_REQUIREMENT:_ Write out again, exactly, the lines below starting at the one with "SiRu (P2_13), relaxed" and ending at the one with "Potentials: the later".

_RECORDED DATA:_
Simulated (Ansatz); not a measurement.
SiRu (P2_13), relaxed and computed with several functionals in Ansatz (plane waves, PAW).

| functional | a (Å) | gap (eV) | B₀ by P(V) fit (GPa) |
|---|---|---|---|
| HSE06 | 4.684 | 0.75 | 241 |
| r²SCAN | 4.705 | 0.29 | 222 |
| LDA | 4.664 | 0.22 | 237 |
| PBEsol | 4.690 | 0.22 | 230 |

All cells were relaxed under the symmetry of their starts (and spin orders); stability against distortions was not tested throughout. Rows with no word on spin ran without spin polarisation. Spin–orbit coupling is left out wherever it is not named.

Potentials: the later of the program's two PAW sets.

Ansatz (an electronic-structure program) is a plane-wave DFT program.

_TASK RESPONSE:_
SiRu (P2_13), relaxed and computed with several functionals in Ansatz (plane waves, PAW).

| functional | a (Å) | gap (eV) | B₀ by P(V) fit (GPa) |
|---|---|---|---|
| HSE06 | 4.684 | 0.75 | 241 |
| r²SCAN | 4.705 | 0.29 | 222 |
| LDA | 4.664 | 0.22 | 237 |
| PBEsol | 4.690 | 0.22 | 230 |

All cells were relaxed under the symmetry of their starts (and spin orders); stability against distortions was not tested throughout. Rows with no word on spin ran without spin polarisation. Spin–orbit coupling is left out wherever it is not named.

Potentials: the later of the program's two PAW sets.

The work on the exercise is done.